WORK TASK:
What is needed is the whole of the data, set down exactly.

DATA PROVIDED:
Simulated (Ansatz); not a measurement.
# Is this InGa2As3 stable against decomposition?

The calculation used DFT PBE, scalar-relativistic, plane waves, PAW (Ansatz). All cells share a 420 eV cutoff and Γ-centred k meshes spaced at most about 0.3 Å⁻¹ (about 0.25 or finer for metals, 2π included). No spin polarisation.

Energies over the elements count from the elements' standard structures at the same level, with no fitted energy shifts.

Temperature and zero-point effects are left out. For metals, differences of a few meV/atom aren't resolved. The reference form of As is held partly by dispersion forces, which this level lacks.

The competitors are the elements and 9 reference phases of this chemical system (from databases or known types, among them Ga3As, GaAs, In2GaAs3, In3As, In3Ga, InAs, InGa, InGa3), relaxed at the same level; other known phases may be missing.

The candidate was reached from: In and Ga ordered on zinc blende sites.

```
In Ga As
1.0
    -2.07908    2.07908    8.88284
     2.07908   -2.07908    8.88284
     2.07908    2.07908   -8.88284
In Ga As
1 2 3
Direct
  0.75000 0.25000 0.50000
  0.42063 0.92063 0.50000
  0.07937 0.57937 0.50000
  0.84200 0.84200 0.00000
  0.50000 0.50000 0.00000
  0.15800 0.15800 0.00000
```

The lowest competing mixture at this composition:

EXERCISE RESULT:
Simulated (Ansatz); not a measurement.
# Is this InGa2As3 stable against decomposition?

The calculation used DFT PBE, scalar-relativistic, plane waves, PAW (Ansatz). All cells share a 420 eV cutoff and Γ-centred k meshes spaced at most about 0.3 Å⁻¹ (about 0.25 or finer for metals, 2π included). No spin polarisation.

Energies over the elements count from the elements' standard structures at the same level, with no fitted energy shifts.

Temperature and zero-point effects are left out. For metals, differences of a few meV/atom aren't resolved. The reference form of As is held partly by dispersion forces, which this level lacks.

The competitors are the elements and 9 reference phases of this chemical system (from databases or known types, among them Ga3As, GaAs, In2GaAs3, In3As, In3Ga, InAs, InGa, InGa3), relaxed at the same level; other known phases may be missing.

The candidate was reached from: In and Ga ordered on zinc blende sites.

```
In Ga As
1.0
    -2.07908    2.07908    8.88284
     2.07908   -2.07908    8.88284
     2.07908    2.07908   -8.88284
In Ga As
1 2 3
Direct
  0.75000 0.25000 0.50000
  0.42063 0.92063 0.50000
  0.07937 0.57937 0.50000
  0.84200 0.84200 0.00000
  0.50000 0.50000 0.00000
  0.15800 0.15800 0.00000
```

The lowest competing mixture at this composition:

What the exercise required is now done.